__Task item__
The entries below contain a line with "4.73e-8 | 3.91e-8 |" and a line with "0.00301 | 0.00274 |". Retype exactly everything from the first down to the second, both included, and nothing else.

↓
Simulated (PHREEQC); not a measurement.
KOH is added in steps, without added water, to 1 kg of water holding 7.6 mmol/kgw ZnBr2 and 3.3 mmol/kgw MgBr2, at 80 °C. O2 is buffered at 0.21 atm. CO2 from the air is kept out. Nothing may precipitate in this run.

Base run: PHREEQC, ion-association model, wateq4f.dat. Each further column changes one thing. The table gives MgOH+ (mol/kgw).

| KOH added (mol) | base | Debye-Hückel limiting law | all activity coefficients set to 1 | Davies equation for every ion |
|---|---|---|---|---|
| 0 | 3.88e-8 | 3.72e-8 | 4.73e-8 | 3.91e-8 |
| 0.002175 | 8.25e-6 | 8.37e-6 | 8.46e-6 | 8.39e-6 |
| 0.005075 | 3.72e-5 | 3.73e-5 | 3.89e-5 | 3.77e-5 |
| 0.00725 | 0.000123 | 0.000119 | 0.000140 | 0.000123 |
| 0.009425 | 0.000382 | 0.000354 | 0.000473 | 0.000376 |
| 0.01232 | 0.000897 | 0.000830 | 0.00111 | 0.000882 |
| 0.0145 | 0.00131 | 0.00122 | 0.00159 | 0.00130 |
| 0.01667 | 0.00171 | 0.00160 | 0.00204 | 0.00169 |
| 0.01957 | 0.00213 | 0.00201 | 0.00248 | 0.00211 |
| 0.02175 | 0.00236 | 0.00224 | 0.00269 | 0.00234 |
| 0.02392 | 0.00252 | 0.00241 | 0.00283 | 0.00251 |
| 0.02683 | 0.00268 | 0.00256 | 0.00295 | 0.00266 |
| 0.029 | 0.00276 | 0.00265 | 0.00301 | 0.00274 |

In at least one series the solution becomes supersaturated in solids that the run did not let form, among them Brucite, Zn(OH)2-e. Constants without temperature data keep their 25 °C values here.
↑

__Exercise response__
| 0 | 3.88e-8 | 3.72e-8 | 4.73e-8 | 3.91e-8 |
| 0.002175 | 8.25e-6 | 8.37e-6 | 8.46e-6 | 8.39e-6 |
| 0.005075 | 3.72e-5 | 3.73e-5 | 3.89e-5 | 3.77e-5 |
| 0.00725 | 0.000123 | 0.000119 | 0.000140 | 0.000123 |
| 0.009425 | 0.000382 | 0.000354 | 0.000473 | 0.000376 |
| 0.01232 | 0.000897 | 0.000830 | 0.00111 | 0.000882 |
| 0.0145 | 0.00131 | 0.00122 | 0.00159 | 0.00130 |
| 0.01667 | 0.00171 | 0.00160 | 0.00204 | 0.00169 |
| 0.01957 | 0.00213 | 0.00201 | 0.00248 | 0.00211 |
| 0.02175 | 0.00236 | 0.00224 | 0.00269 | 0.00234 |
| 0.02392 | 0.00252 | 0.00241 | 0.00283 | 0.00251 |
| 0.02683 | 0.00268 | 0.00256 | 0.00295 | 0.00266 |
| 0.029 | 0.00276 | 0.00265 | 0.00301 | 0.00274 |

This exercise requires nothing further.